▶ Work task: Reproduce exactly the lines from the top of the records below through the line holding "Geometry: PBE0-D3(BJ)/def2-SVPD; core".

------ Extracted material ------

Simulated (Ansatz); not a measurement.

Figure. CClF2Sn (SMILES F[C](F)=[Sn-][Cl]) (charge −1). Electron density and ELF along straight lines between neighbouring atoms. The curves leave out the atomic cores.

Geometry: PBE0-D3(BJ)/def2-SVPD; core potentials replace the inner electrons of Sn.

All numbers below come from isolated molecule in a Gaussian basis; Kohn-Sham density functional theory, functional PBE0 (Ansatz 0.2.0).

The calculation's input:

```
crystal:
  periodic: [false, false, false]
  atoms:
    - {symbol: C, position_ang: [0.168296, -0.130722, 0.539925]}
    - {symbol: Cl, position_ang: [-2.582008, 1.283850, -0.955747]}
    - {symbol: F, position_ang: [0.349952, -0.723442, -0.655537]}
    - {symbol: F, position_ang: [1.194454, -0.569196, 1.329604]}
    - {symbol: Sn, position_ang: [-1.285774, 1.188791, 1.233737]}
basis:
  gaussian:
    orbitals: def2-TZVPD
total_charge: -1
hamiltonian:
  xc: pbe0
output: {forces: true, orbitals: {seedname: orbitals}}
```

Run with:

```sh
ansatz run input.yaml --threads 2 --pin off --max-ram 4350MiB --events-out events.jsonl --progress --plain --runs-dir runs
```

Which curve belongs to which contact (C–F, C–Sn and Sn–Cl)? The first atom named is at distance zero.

------

▶ Problem solution:
Simulated (Ansatz); not a measurement.

Figure. CClF2Sn (SMILES F[C](F)=[Sn-][Cl]) (charge −1). Electron density and ELF along straight lines between neighbouring atoms. The curves leave out the atomic cores.

Geometry: PBE0-D3(BJ)/def2-SVPD; core potentials replace the inner electrons of Sn.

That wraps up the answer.